### Dataset extract
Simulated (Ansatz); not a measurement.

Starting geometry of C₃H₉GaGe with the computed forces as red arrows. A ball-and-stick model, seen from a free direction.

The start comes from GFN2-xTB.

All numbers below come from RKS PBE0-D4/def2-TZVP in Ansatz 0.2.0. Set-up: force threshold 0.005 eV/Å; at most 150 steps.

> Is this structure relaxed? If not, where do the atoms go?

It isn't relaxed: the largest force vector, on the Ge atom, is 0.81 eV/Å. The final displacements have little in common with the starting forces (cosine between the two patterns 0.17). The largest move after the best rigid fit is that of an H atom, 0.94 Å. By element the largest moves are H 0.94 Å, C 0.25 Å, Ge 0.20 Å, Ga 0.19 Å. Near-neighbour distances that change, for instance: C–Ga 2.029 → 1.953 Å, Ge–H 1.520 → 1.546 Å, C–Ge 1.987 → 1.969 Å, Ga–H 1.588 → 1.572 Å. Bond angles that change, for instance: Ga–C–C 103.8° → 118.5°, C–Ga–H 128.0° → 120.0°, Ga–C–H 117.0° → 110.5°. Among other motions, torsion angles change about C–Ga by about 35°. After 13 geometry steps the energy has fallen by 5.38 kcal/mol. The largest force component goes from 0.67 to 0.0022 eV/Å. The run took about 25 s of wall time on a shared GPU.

### Work task
Exactly as written, give the records again.

### Answer section
Simulated (Ansatz); not a measurement.

Starting geometry of C₃H₉GaGe with the computed forces as red arrows. A ball-and-stick model, seen from a free direction.

The start comes from GFN2-xTB.

All numbers below come from RKS PBE0-D4/def2-TZVP in Ansatz 0.2.0. Set-up: force threshold 0.005 eV/Å; at most 150 steps.

> Is this structure relaxed? If not, where do the atoms go?

It isn't relaxed: the largest force vector, on the Ge atom, is 0.81 eV/Å. The final displacements have little in common with the starting forces (cosine between the two patterns 0.17). The largest move after the best rigid fit is that of an H atom, 0.94 Å. By element the largest moves are H 0.94 Å, C 0.25 Å, Ge 0.20 Å, Ga 0.19 Å. Near-neighbour distances that change, for instance: C–Ga 2.029 → 1.953 Å, Ge–H 1.520 → 1.546 Å, C–Ge 1.987 → 1.969 Å, Ga–H 1.588 → 1.572 Å. Bond angles that change, for instance: Ga–C–C 103.8° → 118.5°, C–Ga–H 128.0° → 120.0°, Ga–C–H 117.0° → 110.5°. Among other motions, torsion angles change about C–Ga by about 35°. After 13 geometry steps the energy has fallen by 5.38 kcal/mol. The largest force component goes from 0.67 to 0.0022 eV/Å. The run took about 25 s of wall time on a shared GPU.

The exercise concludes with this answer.